=== Begin Enclosure ===

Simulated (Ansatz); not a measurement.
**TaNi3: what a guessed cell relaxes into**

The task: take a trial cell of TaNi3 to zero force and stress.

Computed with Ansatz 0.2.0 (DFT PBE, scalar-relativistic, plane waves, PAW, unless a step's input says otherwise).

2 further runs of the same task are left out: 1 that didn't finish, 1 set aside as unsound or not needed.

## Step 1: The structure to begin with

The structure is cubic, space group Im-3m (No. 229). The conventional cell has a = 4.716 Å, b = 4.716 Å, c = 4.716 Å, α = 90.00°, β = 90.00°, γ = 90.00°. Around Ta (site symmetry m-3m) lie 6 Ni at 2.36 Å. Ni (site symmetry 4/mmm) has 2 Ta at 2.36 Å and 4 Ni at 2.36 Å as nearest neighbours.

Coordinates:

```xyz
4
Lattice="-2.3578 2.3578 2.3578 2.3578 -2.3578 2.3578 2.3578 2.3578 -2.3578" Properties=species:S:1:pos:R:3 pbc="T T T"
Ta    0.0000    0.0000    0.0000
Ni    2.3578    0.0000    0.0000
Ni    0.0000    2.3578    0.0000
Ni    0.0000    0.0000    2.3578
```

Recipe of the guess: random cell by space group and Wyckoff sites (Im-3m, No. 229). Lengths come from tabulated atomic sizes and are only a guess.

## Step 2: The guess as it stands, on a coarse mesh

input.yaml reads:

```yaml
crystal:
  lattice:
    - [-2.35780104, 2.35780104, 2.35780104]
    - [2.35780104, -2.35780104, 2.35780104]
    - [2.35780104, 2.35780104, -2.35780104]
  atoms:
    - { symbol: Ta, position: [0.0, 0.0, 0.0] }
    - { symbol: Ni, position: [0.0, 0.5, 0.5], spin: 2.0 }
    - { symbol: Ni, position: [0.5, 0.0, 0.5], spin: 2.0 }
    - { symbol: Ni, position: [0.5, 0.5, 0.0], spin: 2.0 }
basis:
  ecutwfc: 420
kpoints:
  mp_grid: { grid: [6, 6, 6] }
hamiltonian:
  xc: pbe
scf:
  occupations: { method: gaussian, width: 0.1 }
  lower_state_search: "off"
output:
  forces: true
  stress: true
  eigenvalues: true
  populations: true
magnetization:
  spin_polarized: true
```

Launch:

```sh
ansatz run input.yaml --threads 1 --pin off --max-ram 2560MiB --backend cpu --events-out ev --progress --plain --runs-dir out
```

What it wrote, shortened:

=== End Enclosure ===

» **WORK ORDER**
Transcribe the lines above between the line holding "2 further runs" and the line holding "## Step 1: The structure to begin with", inclusive, exactly as they stand and with nothing added.

» **ANSWER SPACE**
2 further runs of the same task are left out: 1 that didn't finish, 1 set aside as unsound or not needed.

## Step 1: The structure to begin with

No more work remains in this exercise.